* REQUIREMENT
From the line containing "The calculation used" down to the line containing "Question: Estimate the" in the records below, reproduce every line exactly, ends included, and omit all others.

* RECORDED DATA
*** Block opens ***
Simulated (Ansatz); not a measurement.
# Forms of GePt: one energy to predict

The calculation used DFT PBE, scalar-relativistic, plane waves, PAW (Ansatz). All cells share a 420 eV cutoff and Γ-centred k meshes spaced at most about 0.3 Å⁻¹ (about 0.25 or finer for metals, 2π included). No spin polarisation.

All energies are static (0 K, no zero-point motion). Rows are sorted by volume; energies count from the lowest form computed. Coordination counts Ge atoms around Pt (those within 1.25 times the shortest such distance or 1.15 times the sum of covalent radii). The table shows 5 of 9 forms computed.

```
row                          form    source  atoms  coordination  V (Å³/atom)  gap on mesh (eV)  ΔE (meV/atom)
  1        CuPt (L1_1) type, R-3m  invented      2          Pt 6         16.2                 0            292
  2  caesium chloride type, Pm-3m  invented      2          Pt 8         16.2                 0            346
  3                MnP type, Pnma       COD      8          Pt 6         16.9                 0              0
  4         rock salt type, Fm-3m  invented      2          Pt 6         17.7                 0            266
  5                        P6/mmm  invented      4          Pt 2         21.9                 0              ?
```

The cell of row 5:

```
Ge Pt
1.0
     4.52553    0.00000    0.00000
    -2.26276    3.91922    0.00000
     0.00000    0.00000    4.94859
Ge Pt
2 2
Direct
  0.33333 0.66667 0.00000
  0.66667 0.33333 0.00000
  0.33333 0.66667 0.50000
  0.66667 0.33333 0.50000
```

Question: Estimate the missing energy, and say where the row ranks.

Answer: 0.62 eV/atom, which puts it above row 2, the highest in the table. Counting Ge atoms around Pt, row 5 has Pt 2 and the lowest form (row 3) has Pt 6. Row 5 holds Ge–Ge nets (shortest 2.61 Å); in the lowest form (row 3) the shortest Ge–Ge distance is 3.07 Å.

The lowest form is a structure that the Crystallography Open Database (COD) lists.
*** Block closes ***

* TASK SOLUTION
The calculation used DFT PBE, scalar-relativistic, plane waves, PAW (Ansatz). All cells share a 420 eV cutoff and Γ-centred k meshes spaced at most about 0.3 Å⁻¹ (about 0.25 or finer for metals, 2π included). No spin polarisation.

All energies are static (0 K, no zero-point motion). Rows are sorted by volume; energies count from the lowest form computed. Coordination counts Ge atoms around Pt (those within 1.25 times the shortest such distance or 1.15 times the sum of covalent radii). The table shows 5 of 9 forms computed.

```
row                          form    source  atoms  coordination  V (Å³/atom)  gap on mesh (eV)  ΔE (meV/atom)
  1        CuPt (L1_1) type, R-3m  invented      2          Pt 6         16.2                 0            292
  2  caesium chloride type, Pm-3m  invented      2          Pt 8         16.2                 0            346
  3                MnP type, Pnma       COD      8          Pt 6         16.9                 0              0
  4         rock salt type, Fm-3m  invented      2          Pt 6         17.7                 0            266
  5                        P6/mmm  invented      4          Pt 2         21.9                 0              ?
```

The cell of row 5:

```
Ge Pt
1.0
     4.52553    0.00000    0.00000
    -2.26276    3.91922    0.00000
     0.00000    0.00000    4.94859
Ge Pt
2 2
Direct
  0.33333 0.66667 0.00000
  0.66667 0.33333 0.00000
  0.33333 0.66667 0.50000
  0.66667 0.33333 0.50000
```

Question: Estimate the missing energy, and say where the row ranks.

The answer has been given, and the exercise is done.